▸ **Study material**:
▬▬▬▬▬▬

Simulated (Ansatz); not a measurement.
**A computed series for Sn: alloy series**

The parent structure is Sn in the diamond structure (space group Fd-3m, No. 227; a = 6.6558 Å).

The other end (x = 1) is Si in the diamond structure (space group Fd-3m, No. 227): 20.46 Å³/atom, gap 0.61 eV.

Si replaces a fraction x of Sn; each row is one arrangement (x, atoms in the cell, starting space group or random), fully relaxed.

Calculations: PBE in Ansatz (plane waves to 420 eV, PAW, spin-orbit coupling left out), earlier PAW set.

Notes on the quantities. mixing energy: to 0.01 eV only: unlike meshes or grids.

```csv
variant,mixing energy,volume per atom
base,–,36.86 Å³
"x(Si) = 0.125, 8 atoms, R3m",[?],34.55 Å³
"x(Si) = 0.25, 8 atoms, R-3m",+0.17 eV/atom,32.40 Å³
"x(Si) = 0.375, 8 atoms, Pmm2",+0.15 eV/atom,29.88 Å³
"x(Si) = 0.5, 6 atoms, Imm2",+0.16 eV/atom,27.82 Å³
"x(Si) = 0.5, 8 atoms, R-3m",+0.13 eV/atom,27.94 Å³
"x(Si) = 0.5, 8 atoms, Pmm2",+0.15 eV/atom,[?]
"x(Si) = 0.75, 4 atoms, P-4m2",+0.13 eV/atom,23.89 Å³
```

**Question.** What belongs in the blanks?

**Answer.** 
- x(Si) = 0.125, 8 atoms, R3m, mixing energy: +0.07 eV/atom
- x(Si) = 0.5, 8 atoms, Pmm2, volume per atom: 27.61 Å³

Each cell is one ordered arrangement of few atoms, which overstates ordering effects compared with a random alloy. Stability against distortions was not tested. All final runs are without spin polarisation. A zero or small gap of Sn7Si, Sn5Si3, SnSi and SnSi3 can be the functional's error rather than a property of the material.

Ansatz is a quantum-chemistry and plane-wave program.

▬▬▬▬▬▬

▸ **Activity**: Write out exactly the lines that fall from the line with "in the blanks?" to the line with "Each cell is" in the records above, keeping both ends.

▸ **Answer space**:
**Question.** What belongs in the blanks?

**Answer.** 
- x(Si) = 0.125, 8 atoms, R3m, mixing energy: +0.07 eV/atom
- x(Si) = 0.5, 8 atoms, Pmm2, volume per atom: 27.61 Å³

Each cell is one ordered arrangement of few atoms, which overstates ordering effects compared with a random alloy. Stability against distortions was not tested. All final runs are without spin polarisation. A zero or small gap of Sn7Si, Sn5Si3, SnSi and SnSi3 can be the functional's error rather than a property of the material.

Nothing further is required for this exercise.